#### AVAILABLE DATA
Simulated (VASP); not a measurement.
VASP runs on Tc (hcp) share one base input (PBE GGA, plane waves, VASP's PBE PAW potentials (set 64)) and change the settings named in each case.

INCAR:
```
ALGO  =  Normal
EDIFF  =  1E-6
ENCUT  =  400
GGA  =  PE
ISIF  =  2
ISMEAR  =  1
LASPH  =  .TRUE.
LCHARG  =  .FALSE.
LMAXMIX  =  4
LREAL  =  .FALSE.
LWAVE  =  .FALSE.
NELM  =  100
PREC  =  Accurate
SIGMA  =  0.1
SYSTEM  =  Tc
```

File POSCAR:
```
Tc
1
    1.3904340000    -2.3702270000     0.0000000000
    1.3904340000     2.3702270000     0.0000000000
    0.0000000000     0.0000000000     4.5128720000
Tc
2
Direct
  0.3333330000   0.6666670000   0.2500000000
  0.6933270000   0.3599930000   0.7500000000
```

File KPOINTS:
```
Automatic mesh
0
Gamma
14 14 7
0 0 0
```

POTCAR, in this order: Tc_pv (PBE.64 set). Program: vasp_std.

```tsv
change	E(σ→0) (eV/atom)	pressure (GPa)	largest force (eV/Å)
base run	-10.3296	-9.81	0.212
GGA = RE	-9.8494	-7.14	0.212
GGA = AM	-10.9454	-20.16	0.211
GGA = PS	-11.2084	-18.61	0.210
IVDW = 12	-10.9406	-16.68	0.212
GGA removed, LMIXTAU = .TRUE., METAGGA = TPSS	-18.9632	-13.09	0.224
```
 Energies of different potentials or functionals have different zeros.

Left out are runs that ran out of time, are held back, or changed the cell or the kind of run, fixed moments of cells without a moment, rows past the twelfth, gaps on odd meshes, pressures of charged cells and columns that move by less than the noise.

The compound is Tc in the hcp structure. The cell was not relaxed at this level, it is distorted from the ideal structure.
########

**WORK ORDER**: Your job is to print exactly the lines that run from the top of the entries through the line with "Left out are", and no others.

**EXERCISE RESPONSE**:
Simulated (VASP); not a measurement.
VASP runs on Tc (hcp) share one base input (PBE GGA, plane waves, VASP's PBE PAW potentials (set 64)) and change the settings named in each case.

INCAR:
```
ALGO  =  Normal
EDIFF  =  1E-6
ENCUT  =  400
GGA  =  PE
ISIF  =  2
ISMEAR  =  1
LASPH  =  .TRUE.
LCHARG  =  .FALSE.
LMAXMIX  =  4
LREAL  =  .FALSE.
LWAVE  =  .FALSE.
NELM  =  100
PREC  =  Accurate
SIGMA  =  0.1
SYSTEM  =  Tc
```

File POSCAR:
```
Tc
1
    1.3904340000    -2.3702270000     0.0000000000
    1.3904340000     2.3702270000     0.0000000000
    0.0000000000     0.0000000000     4.5128720000
Tc
2
Direct
  0.3333330000   0.6666670000   0.2500000000
  0.6933270000   0.3599930000   0.7500000000
```

File KPOINTS:
```
Automatic mesh
0
Gamma
14 14 7
0 0 0
```

POTCAR, in this order: Tc_pv (PBE.64 set). Program: vasp_std.

```tsv
change	E(σ→0) (eV/atom)	pressure (GPa)	largest force (eV/Å)
base run	-10.3296	-9.81	0.212
GGA = RE	-9.8494	-7.14	0.212
GGA = AM	-10.9454	-20.16	0.211
GGA = PS	-11.2084	-18.61	0.210
IVDW = 12	-10.9406	-16.68	0.212
GGA removed, LMIXTAU = .TRUE., METAGGA = TPSS	-18.9632	-13.09	0.224
```
 Energies of different potentials or functionals have different zeros.

Left out are runs that ran out of time, are held back, or changed the cell or the kind of run, fixed moments of cells without a moment, rows past the twelfth, gaps on odd meshes, pressures of charged cells and columns that move by less than the noise.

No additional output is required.